_Task item_
Both the line below containing "Level of theory: VASP" and the line containing "What can be read from the curves?", along with every line between them, should be repeated exactly; no other line belongs in the answer.

+ + + +

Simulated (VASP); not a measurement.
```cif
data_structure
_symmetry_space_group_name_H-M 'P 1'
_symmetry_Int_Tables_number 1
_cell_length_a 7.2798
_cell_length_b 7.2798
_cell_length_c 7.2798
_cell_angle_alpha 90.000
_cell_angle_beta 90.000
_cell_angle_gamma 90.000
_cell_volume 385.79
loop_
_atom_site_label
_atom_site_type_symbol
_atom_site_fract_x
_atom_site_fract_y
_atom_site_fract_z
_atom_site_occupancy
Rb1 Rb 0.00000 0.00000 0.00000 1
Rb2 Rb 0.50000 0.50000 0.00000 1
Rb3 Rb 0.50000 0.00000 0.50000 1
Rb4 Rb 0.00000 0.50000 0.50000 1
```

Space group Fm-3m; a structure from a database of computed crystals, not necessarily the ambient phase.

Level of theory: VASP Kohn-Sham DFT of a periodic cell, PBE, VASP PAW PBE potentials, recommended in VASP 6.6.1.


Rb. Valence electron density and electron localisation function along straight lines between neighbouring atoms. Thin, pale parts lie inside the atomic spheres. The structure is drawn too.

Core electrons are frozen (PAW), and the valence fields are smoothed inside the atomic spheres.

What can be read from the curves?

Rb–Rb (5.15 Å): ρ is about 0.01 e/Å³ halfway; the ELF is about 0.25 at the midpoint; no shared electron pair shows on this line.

+ + + +

_Written solution_
Level of theory: VASP Kohn-Sham DFT of a periodic cell, PBE, VASP PAW PBE potentials, recommended in VASP 6.6.1.


Rb. Valence electron density and electron localisation function along straight lines between neighbouring atoms. Thin, pale parts lie inside the atomic spheres. The structure is drawn too.

Core electrons are frozen (PAW), and the valence fields are smoothed inside the atomic spheres.

What can be read from the curves?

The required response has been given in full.